WORK ORDER: The lines from the start of the listing through the line containing "Modes at Γ**" should be printed exactly, and no other lines should be printed.

EXTRACTED RECORDS:
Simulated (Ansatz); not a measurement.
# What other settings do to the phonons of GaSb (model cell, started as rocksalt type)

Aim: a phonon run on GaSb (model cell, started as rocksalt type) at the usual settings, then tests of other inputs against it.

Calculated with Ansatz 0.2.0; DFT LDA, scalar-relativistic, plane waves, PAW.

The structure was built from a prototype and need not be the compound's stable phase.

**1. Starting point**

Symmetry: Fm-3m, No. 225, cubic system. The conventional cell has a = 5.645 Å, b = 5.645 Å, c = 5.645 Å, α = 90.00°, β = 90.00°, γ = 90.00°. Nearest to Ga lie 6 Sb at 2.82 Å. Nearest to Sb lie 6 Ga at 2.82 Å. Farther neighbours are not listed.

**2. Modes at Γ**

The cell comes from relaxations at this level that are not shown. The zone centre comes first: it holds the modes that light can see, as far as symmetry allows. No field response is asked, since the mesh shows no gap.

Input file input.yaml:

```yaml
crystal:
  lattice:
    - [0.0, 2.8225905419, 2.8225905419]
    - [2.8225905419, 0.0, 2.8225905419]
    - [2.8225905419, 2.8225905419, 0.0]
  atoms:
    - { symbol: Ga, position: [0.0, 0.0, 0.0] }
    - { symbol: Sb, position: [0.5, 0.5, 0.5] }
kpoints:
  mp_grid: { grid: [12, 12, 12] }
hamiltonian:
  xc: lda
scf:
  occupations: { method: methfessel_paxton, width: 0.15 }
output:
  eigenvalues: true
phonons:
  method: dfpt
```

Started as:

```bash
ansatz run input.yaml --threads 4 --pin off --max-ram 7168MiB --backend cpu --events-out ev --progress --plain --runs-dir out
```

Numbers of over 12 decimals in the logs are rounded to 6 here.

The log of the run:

EXPECTED ANSWER:
Simulated (Ansatz); not a measurement.
# What other settings do to the phonons of GaSb (model cell, started as rocksalt type)

Aim: a phonon run on GaSb (model cell, started as rocksalt type) at the usual settings, then tests of other inputs against it.

Calculated with Ansatz 0.2.0; DFT LDA, scalar-relativistic, plane waves, PAW.

The structure was built from a prototype and need not be the compound's stable phase.

**1. Starting point**

Symmetry: Fm-3m, No. 225, cubic system. The conventional cell has a = 5.645 Å, b = 5.645 Å, c = 5.645 Å, α = 90.00°, β = 90.00°, γ = 90.00°. Nearest to Ga lie 6 Sb at 2.82 Å. Nearest to Sb lie 6 Ga at 2.82 Å. Farther neighbours are not listed.

**2. Modes at Γ**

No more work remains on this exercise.